● Required action
Go through the listing below from its first line and repeat each line exactly, ending at the line containing "Wanted: the lowest" and including it.

• • • •
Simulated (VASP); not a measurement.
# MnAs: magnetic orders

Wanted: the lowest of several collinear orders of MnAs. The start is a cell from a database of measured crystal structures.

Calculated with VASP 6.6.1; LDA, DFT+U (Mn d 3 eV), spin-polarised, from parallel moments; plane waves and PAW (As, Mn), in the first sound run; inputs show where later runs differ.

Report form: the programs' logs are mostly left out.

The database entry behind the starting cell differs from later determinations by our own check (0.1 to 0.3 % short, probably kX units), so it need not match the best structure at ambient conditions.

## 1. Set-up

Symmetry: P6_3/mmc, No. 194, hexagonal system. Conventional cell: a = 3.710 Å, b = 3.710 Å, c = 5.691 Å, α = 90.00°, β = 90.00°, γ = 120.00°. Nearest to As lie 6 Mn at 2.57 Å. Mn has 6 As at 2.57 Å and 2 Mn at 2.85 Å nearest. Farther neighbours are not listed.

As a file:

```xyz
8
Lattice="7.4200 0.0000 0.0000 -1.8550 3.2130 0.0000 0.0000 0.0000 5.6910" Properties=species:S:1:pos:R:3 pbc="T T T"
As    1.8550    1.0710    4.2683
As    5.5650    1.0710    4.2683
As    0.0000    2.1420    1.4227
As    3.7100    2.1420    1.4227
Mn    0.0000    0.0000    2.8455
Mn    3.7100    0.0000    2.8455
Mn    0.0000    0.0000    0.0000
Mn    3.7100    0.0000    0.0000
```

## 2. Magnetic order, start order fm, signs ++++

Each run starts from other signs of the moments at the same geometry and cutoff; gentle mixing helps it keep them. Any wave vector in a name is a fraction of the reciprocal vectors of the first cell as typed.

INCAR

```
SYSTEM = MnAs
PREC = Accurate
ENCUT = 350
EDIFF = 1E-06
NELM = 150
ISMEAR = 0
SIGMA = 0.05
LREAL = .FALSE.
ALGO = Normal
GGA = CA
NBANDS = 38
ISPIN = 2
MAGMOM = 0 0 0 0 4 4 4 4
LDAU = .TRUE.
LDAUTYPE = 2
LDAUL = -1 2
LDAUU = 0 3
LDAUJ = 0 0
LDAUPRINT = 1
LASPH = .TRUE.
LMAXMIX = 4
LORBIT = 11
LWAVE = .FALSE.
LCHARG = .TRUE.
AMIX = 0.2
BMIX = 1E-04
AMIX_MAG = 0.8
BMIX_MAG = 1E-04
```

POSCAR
• • • •

● Response box
Simulated (VASP); not a measurement.
# MnAs: magnetic orders

Wanted: the lowest of several collinear orders of MnAs. The start is a cell from a database of measured crystal structures.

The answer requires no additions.